Activity: Reproduce every record exactly.

Given records:
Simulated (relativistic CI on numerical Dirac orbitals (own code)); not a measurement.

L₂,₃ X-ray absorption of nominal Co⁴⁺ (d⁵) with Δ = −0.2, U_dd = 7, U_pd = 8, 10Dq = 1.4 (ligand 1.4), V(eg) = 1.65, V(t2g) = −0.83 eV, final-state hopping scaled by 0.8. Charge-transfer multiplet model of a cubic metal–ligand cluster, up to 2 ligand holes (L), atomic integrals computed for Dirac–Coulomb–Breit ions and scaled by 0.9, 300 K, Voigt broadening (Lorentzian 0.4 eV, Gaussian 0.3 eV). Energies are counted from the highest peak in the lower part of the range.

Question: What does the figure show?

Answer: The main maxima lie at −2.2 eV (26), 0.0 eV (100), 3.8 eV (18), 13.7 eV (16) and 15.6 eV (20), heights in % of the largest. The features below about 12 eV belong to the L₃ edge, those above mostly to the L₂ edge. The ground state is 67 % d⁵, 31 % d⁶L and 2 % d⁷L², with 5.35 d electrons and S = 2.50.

Task output:
Simulated (relativistic CI on numerical Dirac orbitals (own code)); not a measurement.

L₂,₃ X-ray absorption of nominal Co⁴⁺ (d⁵) with Δ = −0.2, U_dd = 7, U_pd = 8, 10Dq = 1.4 (ligand 1.4), V(eg) = 1.65, V(t2g) = −0.83 eV, final-state hopping scaled by 0.8. Charge-transfer multiplet model of a cubic metal–ligand cluster, up to 2 ligand holes (L), atomic integrals computed for Dirac–Coulomb–Breit ions and scaled by 0.9, 300 K, Voigt broadening (Lorentzian 0.4 eV, Gaussian 0.3 eV). Energies are counted from the highest peak in the lower part of the range.

Question: What does the figure show?

Answer: The main maxima lie at −2.2 eV (26), 0.0 eV (100), 3.8 eV (18), 13.7 eV (16) and 15.6 eV (20), heights in % of the largest. The features below about 12 eV belong to the L₃ edge, those above mostly to the L₂ edge. The ground state is 67 % d⁵, 31 % d⁶L and 2 % d⁷L², with 5.35 d electrons and S = 2.50.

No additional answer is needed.